_Requirement:_ For the data below, restate word for word only the lines from the line containing "The runs below" through the line containing "the first run**", both ends included.

_Supplied material:_
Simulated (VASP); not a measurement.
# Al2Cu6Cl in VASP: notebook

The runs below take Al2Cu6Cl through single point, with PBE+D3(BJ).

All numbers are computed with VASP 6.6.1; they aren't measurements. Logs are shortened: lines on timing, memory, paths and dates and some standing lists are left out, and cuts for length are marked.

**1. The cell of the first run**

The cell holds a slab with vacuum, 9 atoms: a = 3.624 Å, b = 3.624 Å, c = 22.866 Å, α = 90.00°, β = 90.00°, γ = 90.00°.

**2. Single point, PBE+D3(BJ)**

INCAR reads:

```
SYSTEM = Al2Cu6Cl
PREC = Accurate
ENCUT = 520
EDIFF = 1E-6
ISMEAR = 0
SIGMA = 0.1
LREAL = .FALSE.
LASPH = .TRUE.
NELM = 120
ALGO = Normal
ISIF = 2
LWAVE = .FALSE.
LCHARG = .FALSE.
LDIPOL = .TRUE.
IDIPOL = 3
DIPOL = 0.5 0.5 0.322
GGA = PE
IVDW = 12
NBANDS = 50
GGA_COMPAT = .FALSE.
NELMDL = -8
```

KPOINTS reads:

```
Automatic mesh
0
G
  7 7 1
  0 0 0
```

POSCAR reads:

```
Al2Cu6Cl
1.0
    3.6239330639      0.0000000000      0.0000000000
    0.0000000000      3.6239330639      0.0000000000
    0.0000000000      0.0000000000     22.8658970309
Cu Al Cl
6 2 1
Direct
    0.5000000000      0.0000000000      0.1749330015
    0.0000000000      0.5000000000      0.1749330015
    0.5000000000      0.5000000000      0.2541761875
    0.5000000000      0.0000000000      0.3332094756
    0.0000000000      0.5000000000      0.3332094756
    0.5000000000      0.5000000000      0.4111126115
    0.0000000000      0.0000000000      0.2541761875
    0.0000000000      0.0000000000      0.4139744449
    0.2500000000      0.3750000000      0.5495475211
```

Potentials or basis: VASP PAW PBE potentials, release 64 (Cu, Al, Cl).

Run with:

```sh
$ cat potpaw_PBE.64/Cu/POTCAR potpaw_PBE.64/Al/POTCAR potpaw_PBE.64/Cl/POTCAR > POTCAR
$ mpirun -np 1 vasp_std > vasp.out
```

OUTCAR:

_Written solution:_
The runs below take Al2Cu6Cl through single point, with PBE+D3(BJ).

All numbers are computed with VASP 6.6.1; they aren't measurements. Logs are shortened: lines on timing, memory, paths and dates and some standing lists are left out, and cuts for length are marked.

**1. The cell of the first run**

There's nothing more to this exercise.